Information:
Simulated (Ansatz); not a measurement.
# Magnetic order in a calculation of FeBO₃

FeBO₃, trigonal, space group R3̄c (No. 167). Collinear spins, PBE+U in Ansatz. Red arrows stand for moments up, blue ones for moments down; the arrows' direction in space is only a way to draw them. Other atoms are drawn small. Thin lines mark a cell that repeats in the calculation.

Requirement:
Give back the data above exactly, so that every line matches.

Your solution:
Simulated (Ansatz); not a measurement.
# Magnetic order in a calculation of FeBO₃

FeBO₃, trigonal, space group R3̄c (No. 167). Collinear spins, PBE+U in Ansatz. Red arrows stand for moments up, blue ones for moments down; the arrows' direction in space is only a way to draw them. Other atoms are drawn small. Thin lines mark a cell that repeats in the calculation.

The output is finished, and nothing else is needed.